-------

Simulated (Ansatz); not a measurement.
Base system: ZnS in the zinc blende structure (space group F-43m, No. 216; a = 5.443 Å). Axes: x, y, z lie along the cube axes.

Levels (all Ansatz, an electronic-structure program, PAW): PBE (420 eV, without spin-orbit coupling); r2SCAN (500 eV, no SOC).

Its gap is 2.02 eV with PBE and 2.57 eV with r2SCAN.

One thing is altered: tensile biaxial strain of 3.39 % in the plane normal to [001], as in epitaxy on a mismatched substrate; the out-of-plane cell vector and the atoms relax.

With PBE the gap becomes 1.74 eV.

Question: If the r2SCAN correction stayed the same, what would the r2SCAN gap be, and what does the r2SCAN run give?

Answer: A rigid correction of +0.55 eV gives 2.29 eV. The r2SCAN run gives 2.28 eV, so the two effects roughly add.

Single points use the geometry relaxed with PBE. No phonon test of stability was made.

-------

Activity: The material above is to be reproduced exactly as written.

Response area:
Simulated (Ansatz); not a measurement.
Base system: ZnS in the zinc blende structure (space group F-43m, No. 216; a = 5.443 Å). Axes: x, y, z lie along the cube axes.

Levels (all Ansatz, an electronic-structure program, PAW): PBE (420 eV, without spin-orbit coupling); r2SCAN (500 eV, no SOC).

Its gap is 2.02 eV with PBE and 2.57 eV with r2SCAN.

One thing is altered: tensile biaxial strain of 3.39 % in the plane normal to [001], as in epitaxy on a mismatched substrate; the out-of-plane cell vector and the atoms relax.

With PBE the gap becomes 1.74 eV.

Question: If the r2SCAN correction stayed the same, what would the r2SCAN gap be, and what does the r2SCAN run give?

Answer: A rigid correction of +0.55 eV gives 2.29 eV. The r2SCAN run gives 2.28 eV, so the two effects roughly add.

Single points use the geometry relaxed with PBE. No phonon test of stability was made.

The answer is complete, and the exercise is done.